### Activity
Reproduce, character for character, the entries from their opening line through the line with "# Stirred combustor or abatement burner".

------------------------------------

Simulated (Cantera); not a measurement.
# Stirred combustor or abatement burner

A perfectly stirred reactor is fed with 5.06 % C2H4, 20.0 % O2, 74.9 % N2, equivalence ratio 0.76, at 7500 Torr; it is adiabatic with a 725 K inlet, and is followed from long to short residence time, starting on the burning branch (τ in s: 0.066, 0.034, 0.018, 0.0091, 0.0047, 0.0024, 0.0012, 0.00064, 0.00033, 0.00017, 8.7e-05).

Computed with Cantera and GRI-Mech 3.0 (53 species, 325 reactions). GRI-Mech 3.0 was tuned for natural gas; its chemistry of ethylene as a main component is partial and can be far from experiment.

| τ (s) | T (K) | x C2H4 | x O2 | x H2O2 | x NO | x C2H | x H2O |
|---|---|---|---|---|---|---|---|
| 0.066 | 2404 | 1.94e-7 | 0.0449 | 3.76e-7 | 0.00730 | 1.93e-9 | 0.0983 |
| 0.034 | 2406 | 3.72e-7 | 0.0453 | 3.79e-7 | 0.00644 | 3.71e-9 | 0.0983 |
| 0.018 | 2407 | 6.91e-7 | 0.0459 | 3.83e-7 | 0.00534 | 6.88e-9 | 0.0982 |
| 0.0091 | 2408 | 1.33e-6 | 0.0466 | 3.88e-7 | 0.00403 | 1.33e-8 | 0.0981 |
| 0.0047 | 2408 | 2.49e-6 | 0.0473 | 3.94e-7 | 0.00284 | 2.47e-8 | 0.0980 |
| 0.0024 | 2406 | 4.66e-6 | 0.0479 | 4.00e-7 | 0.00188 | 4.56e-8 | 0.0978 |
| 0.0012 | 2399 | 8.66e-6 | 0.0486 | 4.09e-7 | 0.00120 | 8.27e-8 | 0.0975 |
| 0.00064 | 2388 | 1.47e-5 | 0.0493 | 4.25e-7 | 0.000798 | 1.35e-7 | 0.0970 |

------------------------------------

### Answer section
Simulated (Cantera); not a measurement.
# Stirred combustor or abatement burner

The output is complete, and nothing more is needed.